[ACTION ITEM]: Nothing more is wanted than an exact repeat of the data below.

|---|
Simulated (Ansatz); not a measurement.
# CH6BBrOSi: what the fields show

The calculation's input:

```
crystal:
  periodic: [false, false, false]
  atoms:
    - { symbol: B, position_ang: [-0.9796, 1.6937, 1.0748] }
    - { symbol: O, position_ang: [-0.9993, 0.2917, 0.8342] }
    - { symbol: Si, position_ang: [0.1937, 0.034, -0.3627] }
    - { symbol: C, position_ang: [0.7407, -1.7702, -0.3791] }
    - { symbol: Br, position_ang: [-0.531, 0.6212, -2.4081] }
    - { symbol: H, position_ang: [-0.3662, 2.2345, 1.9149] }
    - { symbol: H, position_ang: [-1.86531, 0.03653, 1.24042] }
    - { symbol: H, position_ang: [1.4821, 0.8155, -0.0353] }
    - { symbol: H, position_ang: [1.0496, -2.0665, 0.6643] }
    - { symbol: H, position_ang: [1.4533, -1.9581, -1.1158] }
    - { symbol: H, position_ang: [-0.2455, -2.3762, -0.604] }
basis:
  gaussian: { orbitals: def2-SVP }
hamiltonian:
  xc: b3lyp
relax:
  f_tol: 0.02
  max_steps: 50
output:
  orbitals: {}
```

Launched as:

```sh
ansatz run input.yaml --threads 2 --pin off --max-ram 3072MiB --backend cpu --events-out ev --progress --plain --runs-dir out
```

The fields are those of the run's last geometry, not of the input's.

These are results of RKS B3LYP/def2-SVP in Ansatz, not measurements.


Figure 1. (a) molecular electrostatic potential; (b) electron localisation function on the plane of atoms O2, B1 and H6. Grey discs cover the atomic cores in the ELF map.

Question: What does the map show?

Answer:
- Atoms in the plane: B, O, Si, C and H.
|---|

[EXERCISE RESULT]:
Simulated (Ansatz); not a measurement.
# CH6BBrOSi: what the fields show

The calculation's input:

```
crystal:
  periodic: [false, false, false]
  atoms:
    - { symbol: B, position_ang: [-0.9796, 1.6937, 1.0748] }
    - { symbol: O, position_ang: [-0.9993, 0.2917, 0.8342] }
    - { symbol: Si, position_ang: [0.1937, 0.034, -0.3627] }
    - { symbol: C, position_ang: [0.7407, -1.7702, -0.3791] }
    - { symbol: Br, position_ang: [-0.531, 0.6212, -2.4081] }
    - { symbol: H, position_ang: [-0.3662, 2.2345, 1.9149] }
    - { symbol: H, position_ang: [-1.86531, 0.03653, 1.24042] }
    - { symbol: H, position_ang: [1.4821, 0.8155, -0.0353] }
    - { symbol: H, position_ang: [1.0496, -2.0665, 0.6643] }
    - { symbol: H, position_ang: [1.4533, -1.9581, -1.1158] }
    - { symbol: H, position_ang: [-0.2455, -2.3762, -0.604] }
basis:
  gaussian: { orbitals: def2-SVP }
hamiltonian:
  xc: b3lyp
relax:
  f_tol: 0.02
  max_steps: 50
output:
  orbitals: {}
```

Launched as:

```sh
ansatz run input.yaml --threads 2 --pin off --max-ram 3072MiB --backend cpu --events-out ev --progress --plain --runs-dir out
```

The fields are those of the run's last geometry, not of the input's.

These are results of RKS B3LYP/def2-SVP in Ansatz, not measurements.


Figure 1. (a) molecular electrostatic potential; (b) electron localisation function on the plane of atoms O2, B1 and H6. Grey discs cover the atomic cores in the ELF map.

Question: What does the map show?

Answer:
- Atoms in the plane: B, O, Si, C and H.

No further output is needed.